* EXTRACTED DATA:
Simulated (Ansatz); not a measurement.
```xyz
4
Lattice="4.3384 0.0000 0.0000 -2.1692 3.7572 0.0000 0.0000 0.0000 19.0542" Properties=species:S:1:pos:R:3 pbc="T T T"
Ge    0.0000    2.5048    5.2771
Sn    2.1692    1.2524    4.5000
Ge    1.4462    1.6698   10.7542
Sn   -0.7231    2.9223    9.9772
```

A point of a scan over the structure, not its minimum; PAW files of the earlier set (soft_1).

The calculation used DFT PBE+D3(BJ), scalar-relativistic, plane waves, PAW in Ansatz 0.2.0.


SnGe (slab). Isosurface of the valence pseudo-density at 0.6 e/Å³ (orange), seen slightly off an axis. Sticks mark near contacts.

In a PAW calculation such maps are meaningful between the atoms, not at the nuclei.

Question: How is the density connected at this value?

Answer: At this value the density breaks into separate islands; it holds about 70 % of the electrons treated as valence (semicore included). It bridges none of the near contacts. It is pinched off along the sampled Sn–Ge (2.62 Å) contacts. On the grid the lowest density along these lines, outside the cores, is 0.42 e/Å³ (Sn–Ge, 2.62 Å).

* REQUIREMENT: Start with the first line. Please copy exactly each line of the listing through the one with "Question: How is", including it.

* EXERCISE SOLUTION:
Simulated (Ansatz); not a measurement.
```xyz
4
Lattice="4.3384 0.0000 0.0000 -2.1692 3.7572 0.0000 0.0000 0.0000 19.0542" Properties=species:S:1:pos:R:3 pbc="T T T"
Ge    0.0000    2.5048    5.2771
Sn    2.1692    1.2524    4.5000
Ge    1.4462    1.6698   10.7542
Sn   -0.7231    2.9223    9.9772
```

A point of a scan over the structure, not its minimum; PAW files of the earlier set (soft_1).

The calculation used DFT PBE+D3(BJ), scalar-relativistic, plane waves, PAW in Ansatz 0.2.0.


SnGe (slab). Isosurface of the valence pseudo-density at 0.6 e/Å³ (orange), seen slightly off an axis. Sticks mark near contacts.

In a PAW calculation such maps are meaningful between the atoms, not at the nuclei.

Question: How is the density connected at this value?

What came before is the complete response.